## Activity
Of all the entries below, retype only the lines from the one with "K, cubic, space" through the one with "Each K has eight", exactly as they appear.

[Start of section]
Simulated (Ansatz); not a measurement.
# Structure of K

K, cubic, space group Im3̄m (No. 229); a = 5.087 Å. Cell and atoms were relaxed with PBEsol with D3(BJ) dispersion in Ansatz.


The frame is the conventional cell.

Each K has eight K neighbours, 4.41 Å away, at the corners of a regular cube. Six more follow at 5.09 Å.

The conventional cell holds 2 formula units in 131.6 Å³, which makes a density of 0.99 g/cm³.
[End of section]

## Task result
K, cubic, space group Im3̄m (No. 229); a = 5.087 Å. Cell and atoms were relaxed with PBEsol with D3(BJ) dispersion in Ansatz.


The frame is the conventional cell.

Each K has eight K neighbours, 4.41 Å away, at the corners of a regular cube. Six more follow at 5.09 Å.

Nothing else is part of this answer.